Assignment> Your task is to transcribe the entries below exactly, from their first line down to the line containing "The input as", and to stop there.

__________
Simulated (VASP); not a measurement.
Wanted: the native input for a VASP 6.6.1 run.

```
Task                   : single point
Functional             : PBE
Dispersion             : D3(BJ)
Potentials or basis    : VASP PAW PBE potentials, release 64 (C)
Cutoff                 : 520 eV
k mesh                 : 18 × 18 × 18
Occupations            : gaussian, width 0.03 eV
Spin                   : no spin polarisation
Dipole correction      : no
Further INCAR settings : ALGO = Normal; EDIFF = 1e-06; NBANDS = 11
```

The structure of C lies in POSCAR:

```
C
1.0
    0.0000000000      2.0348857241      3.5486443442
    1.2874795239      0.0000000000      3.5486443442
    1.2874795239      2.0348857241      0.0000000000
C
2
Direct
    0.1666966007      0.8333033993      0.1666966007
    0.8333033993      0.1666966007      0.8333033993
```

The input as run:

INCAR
__________

Worked solution>
Simulated (VASP); not a measurement.
Wanted: the native input for a VASP 6.6.1 run.

```
Task                   : single point
Functional             : PBE
Dispersion             : D3(BJ)
Potentials or basis    : VASP PAW PBE potentials, release 64 (C)
Cutoff                 : 520 eV
k mesh                 : 18 × 18 × 18
Occupations            : gaussian, width 0.03 eV
Spin                   : no spin polarisation
Dipole correction      : no
Further INCAR settings : ALGO = Normal; EDIFF = 1e-06; NBANDS = 11
```

The structure of C lies in POSCAR:

```
C
1.0
    0.0000000000      2.0348857241      3.5486443442
    1.2874795239      0.0000000000      3.5486443442
    1.2874795239      2.0348857241      0.0000000000
C
2
Direct
    0.1666966007      0.8333033993      0.1666966007
    0.8333033993      0.1666966007      0.8333033993
```

The input as run:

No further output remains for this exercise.